(Requirement) In the listing below, repeat exactly every line from the first through the line containing "Electrons near each", with nothing else.

(Dataset)
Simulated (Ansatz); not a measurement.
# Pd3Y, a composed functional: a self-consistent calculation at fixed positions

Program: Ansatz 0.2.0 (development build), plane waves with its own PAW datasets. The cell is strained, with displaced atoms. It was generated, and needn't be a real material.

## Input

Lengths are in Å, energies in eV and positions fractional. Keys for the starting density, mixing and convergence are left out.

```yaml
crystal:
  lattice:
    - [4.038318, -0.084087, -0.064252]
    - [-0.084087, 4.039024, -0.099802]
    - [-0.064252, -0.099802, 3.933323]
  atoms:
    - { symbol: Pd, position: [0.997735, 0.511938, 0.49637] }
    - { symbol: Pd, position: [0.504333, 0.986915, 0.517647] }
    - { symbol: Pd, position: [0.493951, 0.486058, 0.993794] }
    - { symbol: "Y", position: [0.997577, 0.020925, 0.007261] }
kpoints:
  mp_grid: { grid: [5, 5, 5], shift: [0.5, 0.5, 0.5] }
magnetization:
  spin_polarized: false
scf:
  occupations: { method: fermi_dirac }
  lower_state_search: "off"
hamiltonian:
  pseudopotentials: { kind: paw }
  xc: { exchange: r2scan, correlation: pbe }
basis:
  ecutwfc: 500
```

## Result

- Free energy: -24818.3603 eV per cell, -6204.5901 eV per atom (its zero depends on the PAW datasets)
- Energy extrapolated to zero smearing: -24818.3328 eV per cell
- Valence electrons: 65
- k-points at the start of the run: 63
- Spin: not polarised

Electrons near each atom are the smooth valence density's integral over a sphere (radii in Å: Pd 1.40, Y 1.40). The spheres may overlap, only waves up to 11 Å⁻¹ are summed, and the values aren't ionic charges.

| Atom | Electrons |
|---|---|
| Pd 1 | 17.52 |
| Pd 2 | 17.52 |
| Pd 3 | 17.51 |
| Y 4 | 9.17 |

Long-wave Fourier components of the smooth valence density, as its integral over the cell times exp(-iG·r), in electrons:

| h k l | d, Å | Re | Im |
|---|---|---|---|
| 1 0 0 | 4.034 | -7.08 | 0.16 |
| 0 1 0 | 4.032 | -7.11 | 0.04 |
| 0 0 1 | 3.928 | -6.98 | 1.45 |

(Answer area)
Simulated (Ansatz); not a measurement.
# Pd3Y, a composed functional: a self-consistent calculation at fixed positions

Program: Ansatz 0.2.0 (development build), plane waves with its own PAW datasets. The cell is strained, with displaced atoms. It was generated, and needn't be a real material.

## Input

Lengths are in Å, energies in eV and positions fractional. Keys for the starting density, mixing and convergence are left out.

```yaml
crystal:
  lattice:
    - [4.038318, -0.084087, -0.064252]
    - [-0.084087, 4.039024, -0.099802]
    - [-0.064252, -0.099802, 3.933323]
  atoms:
    - { symbol: Pd, position: [0.997735, 0.511938, 0.49637] }
    - { symbol: Pd, position: [0.504333, 0.986915, 0.517647] }
    - { symbol: Pd, position: [0.493951, 0.486058, 0.993794] }
    - { symbol: "Y", position: [0.997577, 0.020925, 0.007261] }
kpoints:
  mp_grid: { grid: [5, 5, 5], shift: [0.5, 0.5, 0.5] }
magnetization:
  spin_polarized: false
scf:
  occupations: { method: fermi_dirac }
  lower_state_search: "off"
hamiltonian:
  pseudopotentials: { kind: paw }
  xc: { exchange: r2scan, correlation: pbe }
basis:
  ecutwfc: 500
```

## Result

- Free energy: -24818.3603 eV per cell, -6204.5901 eV per atom (its zero depends on the PAW datasets)
- Energy extrapolated to zero smearing: -24818.3328 eV per cell
- Valence electrons: 65
- k-points at the start of the run: 63
- Spin: not polarised

Electrons near each atom are the smooth valence density's integral over a sphere (radii in Å: Pd 1.40, Y 1.40). The spheres may overlap, only waves up to 11 Å⁻¹ are summed, and the values aren't ionic charges.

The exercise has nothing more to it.